Data to examine:
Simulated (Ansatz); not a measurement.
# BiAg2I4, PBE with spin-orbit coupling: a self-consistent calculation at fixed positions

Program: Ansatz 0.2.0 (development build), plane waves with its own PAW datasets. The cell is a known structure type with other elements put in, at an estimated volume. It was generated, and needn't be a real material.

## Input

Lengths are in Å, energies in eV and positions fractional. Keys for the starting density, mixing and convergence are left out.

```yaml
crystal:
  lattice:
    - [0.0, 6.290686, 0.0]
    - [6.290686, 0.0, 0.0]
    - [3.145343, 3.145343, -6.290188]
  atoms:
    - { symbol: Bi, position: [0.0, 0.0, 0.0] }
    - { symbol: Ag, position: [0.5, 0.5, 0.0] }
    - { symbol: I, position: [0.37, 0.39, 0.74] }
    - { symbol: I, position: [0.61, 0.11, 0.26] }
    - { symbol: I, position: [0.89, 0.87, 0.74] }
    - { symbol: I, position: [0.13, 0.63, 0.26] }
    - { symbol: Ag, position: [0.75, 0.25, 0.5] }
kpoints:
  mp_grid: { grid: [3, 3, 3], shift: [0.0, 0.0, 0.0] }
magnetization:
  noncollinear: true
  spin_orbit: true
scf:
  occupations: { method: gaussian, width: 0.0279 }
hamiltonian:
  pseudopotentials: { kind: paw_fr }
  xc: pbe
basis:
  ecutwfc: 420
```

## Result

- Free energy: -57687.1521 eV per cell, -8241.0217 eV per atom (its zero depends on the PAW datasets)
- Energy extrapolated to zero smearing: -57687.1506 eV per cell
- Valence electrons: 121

Work order:
Could you restate, word for word, the lines above from the one with "Lengths are in" to the one with "- Energy extrapolated", both included?

Answer area:
Lengths are in Å, energies in eV and positions fractional. Keys for the starting density, mixing and convergence are left out.

```yaml
crystal:
  lattice:
    - [0.0, 6.290686, 0.0]
    - [6.290686, 0.0, 0.0]
    - [3.145343, 3.145343, -6.290188]
  atoms:
    - { symbol: Bi, position: [0.0, 0.0, 0.0] }
    - { symbol: Ag, position: [0.5, 0.5, 0.0] }
    - { symbol: I, position: [0.37, 0.39, 0.74] }
    - { symbol: I, position: [0.61, 0.11, 0.26] }
    - { symbol: I, position: [0.89, 0.87, 0.74] }
    - { symbol: I, position: [0.13, 0.63, 0.26] }
    - { symbol: Ag, position: [0.75, 0.25, 0.5] }
kpoints:
  mp_grid: { grid: [3, 3, 3], shift: [0.0, 0.0, 0.0] }
magnetization:
  noncollinear: true
  spin_orbit: true
scf:
  occupations: { method: gaussian, width: 0.0279 }
hamiltonian:
  pseudopotentials: { kind: paw_fr }
  xc: pbe
basis:
  ecutwfc: 420
```

## Result

- Free energy: -57687.1521 eV per cell, -8241.0217 eV per atom (its zero depends on the PAW datasets)
- Energy extrapolated to zero smearing: -57687.1506 eV per cell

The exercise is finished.